◆ **Work request**
The lines to be extracted run from the start of the listing through the line containing "- Spin: not polarised"; copy them exactly and nothing else.

◆ **Extracted material**
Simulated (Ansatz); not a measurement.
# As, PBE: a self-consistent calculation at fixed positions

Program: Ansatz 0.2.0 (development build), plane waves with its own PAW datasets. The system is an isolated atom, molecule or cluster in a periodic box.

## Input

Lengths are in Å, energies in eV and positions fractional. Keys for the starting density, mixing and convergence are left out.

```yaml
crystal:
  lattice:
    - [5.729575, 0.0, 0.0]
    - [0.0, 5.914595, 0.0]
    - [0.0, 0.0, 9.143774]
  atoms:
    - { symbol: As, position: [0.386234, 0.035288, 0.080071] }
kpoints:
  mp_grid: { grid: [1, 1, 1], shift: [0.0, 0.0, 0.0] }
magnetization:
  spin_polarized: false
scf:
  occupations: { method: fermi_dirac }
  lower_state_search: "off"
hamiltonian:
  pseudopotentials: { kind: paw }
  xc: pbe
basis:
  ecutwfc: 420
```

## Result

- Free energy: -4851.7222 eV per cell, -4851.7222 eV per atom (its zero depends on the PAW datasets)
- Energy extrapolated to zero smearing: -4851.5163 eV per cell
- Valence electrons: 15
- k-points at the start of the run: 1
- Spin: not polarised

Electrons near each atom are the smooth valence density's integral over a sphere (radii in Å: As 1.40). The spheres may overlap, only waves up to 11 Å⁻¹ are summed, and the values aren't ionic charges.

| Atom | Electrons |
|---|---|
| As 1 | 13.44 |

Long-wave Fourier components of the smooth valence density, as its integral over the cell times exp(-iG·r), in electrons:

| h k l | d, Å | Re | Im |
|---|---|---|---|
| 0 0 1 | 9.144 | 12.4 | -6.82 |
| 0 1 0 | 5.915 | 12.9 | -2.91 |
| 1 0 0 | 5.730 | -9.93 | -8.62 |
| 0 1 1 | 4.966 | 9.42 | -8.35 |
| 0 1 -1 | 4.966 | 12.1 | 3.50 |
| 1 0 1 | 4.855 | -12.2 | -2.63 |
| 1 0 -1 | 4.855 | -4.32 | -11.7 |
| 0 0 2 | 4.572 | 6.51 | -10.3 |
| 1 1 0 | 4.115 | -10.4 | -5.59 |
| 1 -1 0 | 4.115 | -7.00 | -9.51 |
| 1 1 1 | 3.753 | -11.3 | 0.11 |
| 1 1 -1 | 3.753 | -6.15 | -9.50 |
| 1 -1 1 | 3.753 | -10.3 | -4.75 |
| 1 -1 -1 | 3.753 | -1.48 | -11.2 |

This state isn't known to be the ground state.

◆ **Task solution**
Simulated (Ansatz); not a measurement.
# As, PBE: a self-consistent calculation at fixed positions

Program: Ansatz 0.2.0 (development build), plane waves with its own PAW datasets. The system is an isolated atom, molecule or cluster in a periodic box.

## Input

Lengths are in Å, energies in eV and positions fractional. Keys for the starting density, mixing and convergence are left out.

```yaml
crystal:
  lattice:
    - [5.729575, 0.0, 0.0]
    - [0.0, 5.914595, 0.0]
    - [0.0, 0.0, 9.143774]
  atoms:
    - { symbol: As, position: [0.386234, 0.035288, 0.080071] }
kpoints:
  mp_grid: { grid: [1, 1, 1], shift: [0.0, 0.0, 0.0] }
magnetization:
  spin_polarized: false
scf:
  occupations: { method: fermi_dirac }
  lower_state_search: "off"
hamiltonian:
  pseudopotentials: { kind: paw }
  xc: pbe
basis:
  ecutwfc: 420
```

## Result

- Free energy: -4851.7222 eV per cell, -4851.7222 eV per atom (its zero depends on the PAW datasets)
- Energy extrapolated to zero smearing: -4851.5163 eV per cell
- Valence electrons: 15
- k-points at the start of the run: 1
- Spin: not polarised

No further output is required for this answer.